WORK TASK
Reproduce the listing below exactly, from its first line down to and including the line with "180°, C2–C3–C4–C5 89°.".

DATASET ENTRIES
* * * * *

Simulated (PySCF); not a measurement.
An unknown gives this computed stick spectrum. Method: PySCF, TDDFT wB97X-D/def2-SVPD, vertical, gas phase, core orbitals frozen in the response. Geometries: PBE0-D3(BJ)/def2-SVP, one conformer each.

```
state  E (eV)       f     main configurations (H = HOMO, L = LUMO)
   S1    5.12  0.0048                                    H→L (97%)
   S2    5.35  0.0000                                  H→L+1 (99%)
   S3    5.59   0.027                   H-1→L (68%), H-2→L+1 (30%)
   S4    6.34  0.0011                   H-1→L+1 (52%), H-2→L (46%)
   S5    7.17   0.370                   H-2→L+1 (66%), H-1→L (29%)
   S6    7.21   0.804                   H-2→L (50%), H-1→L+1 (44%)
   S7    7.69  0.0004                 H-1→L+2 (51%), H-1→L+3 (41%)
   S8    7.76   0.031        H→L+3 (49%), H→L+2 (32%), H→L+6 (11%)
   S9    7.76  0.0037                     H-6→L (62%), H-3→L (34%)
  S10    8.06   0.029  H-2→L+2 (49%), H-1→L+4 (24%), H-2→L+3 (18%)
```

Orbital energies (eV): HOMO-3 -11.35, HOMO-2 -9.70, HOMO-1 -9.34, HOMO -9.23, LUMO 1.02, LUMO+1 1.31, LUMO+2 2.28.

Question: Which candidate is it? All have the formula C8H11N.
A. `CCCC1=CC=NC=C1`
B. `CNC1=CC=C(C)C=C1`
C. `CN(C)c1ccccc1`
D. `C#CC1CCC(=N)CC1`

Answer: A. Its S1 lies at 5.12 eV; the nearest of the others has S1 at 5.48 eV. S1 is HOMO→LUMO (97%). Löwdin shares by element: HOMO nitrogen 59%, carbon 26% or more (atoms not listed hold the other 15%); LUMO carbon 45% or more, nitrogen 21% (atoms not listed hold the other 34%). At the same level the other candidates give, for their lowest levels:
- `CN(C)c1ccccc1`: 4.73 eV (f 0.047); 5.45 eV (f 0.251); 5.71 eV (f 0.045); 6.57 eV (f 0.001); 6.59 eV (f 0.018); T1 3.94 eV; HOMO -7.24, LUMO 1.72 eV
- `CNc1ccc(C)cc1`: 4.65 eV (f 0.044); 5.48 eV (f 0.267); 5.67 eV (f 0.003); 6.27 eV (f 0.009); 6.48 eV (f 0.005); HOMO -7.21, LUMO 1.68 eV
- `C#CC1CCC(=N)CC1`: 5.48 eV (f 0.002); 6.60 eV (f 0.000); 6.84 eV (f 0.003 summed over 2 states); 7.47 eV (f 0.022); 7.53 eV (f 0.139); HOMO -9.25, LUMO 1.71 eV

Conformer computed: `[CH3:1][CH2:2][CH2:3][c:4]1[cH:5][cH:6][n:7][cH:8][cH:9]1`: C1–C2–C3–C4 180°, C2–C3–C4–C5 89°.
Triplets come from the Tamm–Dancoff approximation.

* * * * *

WRITTEN SOLUTION
Simulated (PySCF); not a measurement.
An unknown gives this computed stick spectrum. Method: PySCF, TDDFT wB97X-D/def2-SVPD, vertical, gas phase, core orbitals frozen in the response. Geometries: PBE0-D3(BJ)/def2-SVP, one conformer each.

```
state  E (eV)       f     main configurations (H = HOMO, L = LUMO)
   S1    5.12  0.0048                                    H→L (97%)
   S2    5.35  0.0000                                  H→L+1 (99%)
   S3    5.59   0.027                   H-1→L (68%), H-2→L+1 (30%)
   S4    6.34  0.0011                   H-1→L+1 (52%), H-2→L (46%)
   S5    7.17   0.370                   H-2→L+1 (66%), H-1→L (29%)
   S6    7.21   0.804                   H-2→L (50%), H-1→L+1 (44%)
   S7    7.69  0.0004                 H-1→L+2 (51%), H-1→L+3 (41%)
   S8    7.76   0.031        H→L+3 (49%), H→L+2 (32%), H→L+6 (11%)
   S9    7.76  0.0037                     H-6→L (62%), H-3→L (34%)
  S10    8.06   0.029  H-2→L+2 (49%), H-1→L+4 (24%), H-2→L+3 (18%)
```

Orbital energies (eV): HOMO-3 -11.35, HOMO-2 -9.70, HOMO-1 -9.34, HOMO -9.23, LUMO 1.02, LUMO+1 1.31, LUMO+2 2.28.

Question: Which candidate is it? All have the formula C8H11N.
A. `CCCC1=CC=NC=C1`
B. `CNC1=CC=C(C)C=C1`
C. `CN(C)c1ccccc1`
D. `C#CC1CCC(=N)CC1`

Answer: A. Its S1 lies at 5.12 eV; the nearest of the others has S1 at 5.48 eV. S1 is HOMO→LUMO (97%). Löwdin shares by element: HOMO nitrogen 59%, carbon 26% or more (atoms not listed hold the other 15%); LUMO carbon 45% or more, nitrogen 21% (atoms not listed hold the other 34%). At the same level the other candidates give, for their lowest levels:
- `CN(C)c1ccccc1`: 4.73 eV (f 0.047); 5.45 eV (f 0.251); 5.71 eV (f 0.045); 6.57 eV (f 0.001); 6.59 eV (f 0.018); T1 3.94 eV; HOMO -7.24, LUMO 1.72 eV
- `CNc1ccc(C)cc1`: 4.65 eV (f 0.044); 5.48 eV (f 0.267); 5.67 eV (f 0.003); 6.27 eV (f 0.009); 6.48 eV (f 0.005); HOMO -7.21, LUMO 1.68 eV
- `C#CC1CCC(=N)CC1`: 5.48 eV (f 0.002); 6.60 eV (f 0.000); 6.84 eV (f 0.003 summed over 2 states); 7.47 eV (f 0.022); 7.53 eV (f 0.139); HOMO -9.25, LUMO 1.71 eV

Conformer computed: `[CH3:1][CH2:2][CH2:3][c:4]1[cH:5][cH:6][n:7][cH:8][cH:9]1`: C1–C2–C3–C4 180°, C2–C3–C4–C5 89°.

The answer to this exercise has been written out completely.